*** RECORDS SUPPLIED Section Begins ***

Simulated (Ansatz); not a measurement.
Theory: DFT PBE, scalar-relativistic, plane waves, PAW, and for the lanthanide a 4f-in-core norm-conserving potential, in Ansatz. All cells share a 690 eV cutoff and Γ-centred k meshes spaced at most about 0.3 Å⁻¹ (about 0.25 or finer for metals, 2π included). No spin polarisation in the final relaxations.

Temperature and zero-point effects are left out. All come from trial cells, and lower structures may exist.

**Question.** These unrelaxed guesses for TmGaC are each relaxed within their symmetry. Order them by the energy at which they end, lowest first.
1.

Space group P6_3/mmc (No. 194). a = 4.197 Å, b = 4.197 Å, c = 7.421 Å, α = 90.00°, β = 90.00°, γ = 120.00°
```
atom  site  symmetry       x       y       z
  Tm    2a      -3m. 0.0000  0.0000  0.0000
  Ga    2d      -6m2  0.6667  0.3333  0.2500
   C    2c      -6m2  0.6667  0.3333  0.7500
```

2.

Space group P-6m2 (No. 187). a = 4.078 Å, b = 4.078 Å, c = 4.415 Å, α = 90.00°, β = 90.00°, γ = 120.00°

*** RECORDS SUPPLIED Section Ends ***

**WORK REQUEST:** All lines in the data above from the one with "Theory: DFT PBE, scalar-relativistic, plane" through the one with "Temperature and zero-point" must be repeated exactly, and no others.

**EXERCISE OUTPUT:**
Theory: DFT PBE, scalar-relativistic, plane waves, PAW, and for the lanthanide a 4f-in-core norm-conserving potential, in Ansatz. All cells share a 690 eV cutoff and Γ-centred k meshes spaced at most about 0.3 Å⁻¹ (about 0.25 or finer for metals, 2π included). No spin polarisation in the final relaxations.

Temperature and zero-point effects are left out. All come from trial cells, and lower structures may exist.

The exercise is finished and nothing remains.